Records provided below:
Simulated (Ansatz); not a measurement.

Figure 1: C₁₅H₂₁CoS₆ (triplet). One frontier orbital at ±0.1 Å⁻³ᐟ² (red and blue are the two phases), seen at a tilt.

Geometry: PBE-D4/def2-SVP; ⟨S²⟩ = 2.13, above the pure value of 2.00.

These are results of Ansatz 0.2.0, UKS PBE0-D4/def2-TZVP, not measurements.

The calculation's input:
End of Records provided.

A verbatim transcription is needed of the lines above, starting at the line with "Geometry: PBE-D4/def2-SVP; ⟨S²⟩" and ending at the line with "These are results", both included, and of nothing else.

Geometry: PBE-D4/def2-SVP; ⟨S²⟩ = 2.13, above the pure value of 2.00.

These are results of Ansatz 0.2.0, UKS PBE0-D4/def2-TZVP, not measurements.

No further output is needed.